##### EXTRACTED RECORDS #####

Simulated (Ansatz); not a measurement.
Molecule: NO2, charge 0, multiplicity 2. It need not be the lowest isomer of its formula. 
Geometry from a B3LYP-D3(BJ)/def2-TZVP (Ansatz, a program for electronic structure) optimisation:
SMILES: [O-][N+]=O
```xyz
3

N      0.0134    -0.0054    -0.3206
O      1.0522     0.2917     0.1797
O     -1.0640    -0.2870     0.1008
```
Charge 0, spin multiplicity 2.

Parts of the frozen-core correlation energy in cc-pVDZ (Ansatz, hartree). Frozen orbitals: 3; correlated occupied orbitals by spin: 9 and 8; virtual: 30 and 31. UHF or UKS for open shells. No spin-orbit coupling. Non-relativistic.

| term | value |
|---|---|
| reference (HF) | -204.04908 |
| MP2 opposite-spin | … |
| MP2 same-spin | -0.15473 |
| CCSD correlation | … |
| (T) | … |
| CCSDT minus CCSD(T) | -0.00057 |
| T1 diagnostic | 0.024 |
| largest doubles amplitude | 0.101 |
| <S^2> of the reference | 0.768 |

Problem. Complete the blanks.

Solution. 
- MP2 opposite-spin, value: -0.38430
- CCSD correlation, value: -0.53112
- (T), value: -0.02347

#####

**WORK TASK:**
Only those lines of the entries above that run from the line containing "term | value |" to the line containing "- CCSD correlation, value: -0.53112", both included, should be transcribed exactly.

**TASK OUTPUT:**
| term | value |
|---|---|
| reference (HF) | -204.04908 |
| MP2 opposite-spin | … |
| MP2 same-spin | -0.15473 |
| CCSD correlation | … |
| (T) | … |
| CCSDT minus CCSD(T) | -0.00057 |
| T1 diagnostic | 0.024 |
| largest doubles amplitude | 0.101 |
| <S^2> of the reference | 0.768 |

Problem. Complete the blanks.

Solution. 
- MP2 opposite-spin, value: -0.38430
- CCSD correlation, value: -0.53112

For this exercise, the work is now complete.